▶ _INFORMATION PROVIDED_
#####
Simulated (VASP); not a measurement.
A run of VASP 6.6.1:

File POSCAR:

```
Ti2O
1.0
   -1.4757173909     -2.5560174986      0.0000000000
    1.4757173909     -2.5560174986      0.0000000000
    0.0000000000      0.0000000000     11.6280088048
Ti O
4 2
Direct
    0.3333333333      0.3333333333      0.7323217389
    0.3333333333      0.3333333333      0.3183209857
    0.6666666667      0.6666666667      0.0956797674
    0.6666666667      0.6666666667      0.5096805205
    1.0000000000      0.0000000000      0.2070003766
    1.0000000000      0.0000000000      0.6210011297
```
#####

▶ _WORK INSTRUCTION_
Could you retype every record above exactly as it appears?

▶ _WRITTEN SOLUTION_
Simulated (VASP); not a measurement.
A run of VASP 6.6.1:

File POSCAR:

```
Ti2O
1.0
   -1.4757173909     -2.5560174986      0.0000000000
    1.4757173909     -2.5560174986      0.0000000000
    0.0000000000      0.0000000000     11.6280088048
Ti O
4 2
Direct
    0.3333333333      0.3333333333      0.7323217389
    0.3333333333      0.3333333333      0.3183209857
    0.6666666667      0.6666666667      0.0956797674
    0.6666666667      0.6666666667      0.5096805205
    1.0000000000      0.0000000000      0.2070003766
    1.0000000000      0.0000000000      0.6210011297
```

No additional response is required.